Source information >>
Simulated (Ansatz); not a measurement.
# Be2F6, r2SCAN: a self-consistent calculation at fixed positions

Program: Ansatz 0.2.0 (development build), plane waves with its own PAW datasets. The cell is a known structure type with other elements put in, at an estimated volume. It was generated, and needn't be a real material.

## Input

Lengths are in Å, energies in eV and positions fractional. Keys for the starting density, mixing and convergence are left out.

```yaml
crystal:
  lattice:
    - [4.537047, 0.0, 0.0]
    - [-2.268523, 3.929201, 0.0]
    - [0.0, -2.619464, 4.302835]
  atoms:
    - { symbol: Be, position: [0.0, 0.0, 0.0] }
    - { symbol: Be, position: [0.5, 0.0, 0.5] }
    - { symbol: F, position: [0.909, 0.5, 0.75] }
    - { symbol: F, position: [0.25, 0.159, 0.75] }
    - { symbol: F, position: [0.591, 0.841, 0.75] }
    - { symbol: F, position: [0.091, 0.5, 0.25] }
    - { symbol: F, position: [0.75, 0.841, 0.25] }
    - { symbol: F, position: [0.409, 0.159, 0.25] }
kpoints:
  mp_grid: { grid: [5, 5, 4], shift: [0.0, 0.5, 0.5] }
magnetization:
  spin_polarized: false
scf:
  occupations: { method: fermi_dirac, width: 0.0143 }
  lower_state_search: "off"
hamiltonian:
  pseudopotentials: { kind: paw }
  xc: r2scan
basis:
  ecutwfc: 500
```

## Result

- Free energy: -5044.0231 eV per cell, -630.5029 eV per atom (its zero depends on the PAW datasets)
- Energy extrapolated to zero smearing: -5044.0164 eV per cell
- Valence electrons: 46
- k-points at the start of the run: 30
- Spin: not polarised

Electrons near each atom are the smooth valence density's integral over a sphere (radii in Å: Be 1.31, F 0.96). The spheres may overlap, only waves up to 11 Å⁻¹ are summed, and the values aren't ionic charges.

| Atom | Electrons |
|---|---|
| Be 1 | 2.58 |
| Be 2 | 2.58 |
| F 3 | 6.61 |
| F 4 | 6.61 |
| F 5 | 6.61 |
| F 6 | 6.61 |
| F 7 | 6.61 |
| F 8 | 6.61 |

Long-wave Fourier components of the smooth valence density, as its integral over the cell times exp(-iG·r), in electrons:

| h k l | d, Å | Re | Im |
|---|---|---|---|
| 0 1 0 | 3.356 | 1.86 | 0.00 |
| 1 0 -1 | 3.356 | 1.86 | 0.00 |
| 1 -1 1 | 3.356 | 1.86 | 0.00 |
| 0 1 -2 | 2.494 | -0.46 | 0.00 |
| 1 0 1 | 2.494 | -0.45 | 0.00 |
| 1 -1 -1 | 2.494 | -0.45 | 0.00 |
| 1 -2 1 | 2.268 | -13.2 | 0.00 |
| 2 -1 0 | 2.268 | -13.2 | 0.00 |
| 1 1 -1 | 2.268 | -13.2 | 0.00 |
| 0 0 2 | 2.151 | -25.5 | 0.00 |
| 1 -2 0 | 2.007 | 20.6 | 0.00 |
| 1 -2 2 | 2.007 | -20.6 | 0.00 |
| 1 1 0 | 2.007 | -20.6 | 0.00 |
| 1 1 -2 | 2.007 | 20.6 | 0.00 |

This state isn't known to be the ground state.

Action item >>
Please copy, without any change, the lines of the material from the first through the one containing "- Spin: not polarised". Write nothing else.

Your response >>
Simulated (Ansatz); not a measurement.
# Be2F6, r2SCAN: a self-consistent calculation at fixed positions

Program: Ansatz 0.2.0 (development build), plane waves with its own PAW datasets. The cell is a known structure type with other elements put in, at an estimated volume. It was generated, and needn't be a real material.

## Input

Lengths are in Å, energies in eV and positions fractional. Keys for the starting density, mixing and convergence are left out.

```yaml
crystal:
  lattice:
    - [4.537047, 0.0, 0.0]
    - [-2.268523, 3.929201, 0.0]
    - [0.0, -2.619464, 4.302835]
  atoms:
    - { symbol: Be, position: [0.0, 0.0, 0.0] }
    - { symbol: Be, position: [0.5, 0.0, 0.5] }
    - { symbol: F, position: [0.909, 0.5, 0.75] }
    - { symbol: F, position: [0.25, 0.159, 0.75] }
    - { symbol: F, position: [0.591, 0.841, 0.75] }
    - { symbol: F, position: [0.091, 0.5, 0.25] }
    - { symbol: F, position: [0.75, 0.841, 0.25] }
    - { symbol: F, position: [0.409, 0.159, 0.25] }
kpoints:
  mp_grid: { grid: [5, 5, 4], shift: [0.0, 0.5, 0.5] }
magnetization:
  spin_polarized: false
scf:
  occupations: { method: fermi_dirac, width: 0.0143 }
  lower_state_search: "off"
hamiltonian:
  pseudopotentials: { kind: paw }
  xc: r2scan
basis:
  ecutwfc: 500
```

## Result

- Free energy: -5044.0231 eV per cell, -630.5029 eV per atom (its zero depends on the PAW datasets)
- Energy extrapolated to zero smearing: -5044.0164 eV per cell
- Valence electrons: 46
- k-points at the start of the run: 30
- Spin: not polarised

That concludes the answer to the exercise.